Below are some records; output exactly the lines from the line with "At the geometry" to the line with "Task: Match each gap to its level.", both ends kept, and nothing more.

-*-
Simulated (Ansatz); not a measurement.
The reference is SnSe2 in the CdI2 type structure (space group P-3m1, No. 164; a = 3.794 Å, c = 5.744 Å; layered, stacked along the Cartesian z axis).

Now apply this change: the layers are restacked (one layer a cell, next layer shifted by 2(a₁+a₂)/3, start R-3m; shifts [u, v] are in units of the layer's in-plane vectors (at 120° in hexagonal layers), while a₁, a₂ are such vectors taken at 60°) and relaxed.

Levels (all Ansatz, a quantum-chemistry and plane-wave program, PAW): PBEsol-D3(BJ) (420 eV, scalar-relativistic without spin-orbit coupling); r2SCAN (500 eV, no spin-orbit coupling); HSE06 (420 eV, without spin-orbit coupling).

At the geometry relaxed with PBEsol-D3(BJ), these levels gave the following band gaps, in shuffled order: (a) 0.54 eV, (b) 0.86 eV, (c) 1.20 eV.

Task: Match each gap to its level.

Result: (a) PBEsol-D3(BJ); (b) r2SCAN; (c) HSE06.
-*-

* YOUR SOLUTION
At the geometry relaxed with PBEsol-D3(BJ), these levels gave the following band gaps, in shuffled order: (a) 0.54 eV, (b) 0.86 eV, (c) 1.20 eV.

Task: Match each gap to its level.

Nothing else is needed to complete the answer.